▸ BRIEF: Reading the listing below, restate each entry exactly as written.

▸ PROVIDED DATA:
↓↓↓

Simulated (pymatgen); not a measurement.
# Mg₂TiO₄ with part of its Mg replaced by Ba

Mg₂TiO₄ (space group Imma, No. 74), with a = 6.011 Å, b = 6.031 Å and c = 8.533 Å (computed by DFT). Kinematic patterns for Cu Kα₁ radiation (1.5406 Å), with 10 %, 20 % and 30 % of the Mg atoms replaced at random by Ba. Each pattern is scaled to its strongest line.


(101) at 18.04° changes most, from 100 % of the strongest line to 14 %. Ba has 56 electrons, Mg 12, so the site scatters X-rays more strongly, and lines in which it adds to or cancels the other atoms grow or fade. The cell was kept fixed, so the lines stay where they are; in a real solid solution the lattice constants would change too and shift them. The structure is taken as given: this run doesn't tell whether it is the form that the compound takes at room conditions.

↑↑↑

▸ EXERCISE OUTPUT:
Simulated (pymatgen); not a measurement.
# Mg₂TiO₄ with part of its Mg replaced by Ba

Mg₂TiO₄ (space group Imma, No. 74), with a = 6.011 Å, b = 6.031 Å and c = 8.533 Å (computed by DFT). Kinematic patterns for Cu Kα₁ radiation (1.5406 Å), with 10 %, 20 % and 30 % of the Mg atoms replaced at random by Ba. Each pattern is scaled to its strongest line.


(101) at 18.04° changes most, from 100 % of the strongest line to 14 %. Ba has 56 electrons, Mg 12, so the site scatters X-rays more strongly, and lines in which it adds to or cancels the other atoms grow or fade. The cell was kept fixed, so the lines stay where they are; in a real solid solution the lattice constants would change too and shift them. The structure is taken as given: this run doesn't tell whether it is the form that the compound takes at room conditions.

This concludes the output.